- [Work instruction]: If a line contains "Atoms are coloured", it is the last one to write out; begin with the first line of the records and copy each exactly.

- [Listed entries]:
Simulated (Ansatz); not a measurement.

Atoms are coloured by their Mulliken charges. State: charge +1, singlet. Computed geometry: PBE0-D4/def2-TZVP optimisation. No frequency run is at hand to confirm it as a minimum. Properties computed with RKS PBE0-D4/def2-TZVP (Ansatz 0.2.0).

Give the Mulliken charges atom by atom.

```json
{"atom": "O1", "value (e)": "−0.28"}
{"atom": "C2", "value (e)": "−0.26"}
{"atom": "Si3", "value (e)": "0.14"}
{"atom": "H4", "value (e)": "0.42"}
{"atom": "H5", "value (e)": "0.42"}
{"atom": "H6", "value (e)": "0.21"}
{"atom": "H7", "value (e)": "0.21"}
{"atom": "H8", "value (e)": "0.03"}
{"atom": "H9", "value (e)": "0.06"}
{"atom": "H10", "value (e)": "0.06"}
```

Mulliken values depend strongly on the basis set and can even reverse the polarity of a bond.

- [Written solution]:
Simulated (Ansatz); not a measurement.

Atoms are coloured by their Mulliken charges. State: charge +1, singlet. Computed geometry: PBE0-D4/def2-TZVP optimisation. No frequency run is at hand to confirm it as a minimum. Properties computed with RKS PBE0-D4/def2-TZVP (Ansatz 0.2.0).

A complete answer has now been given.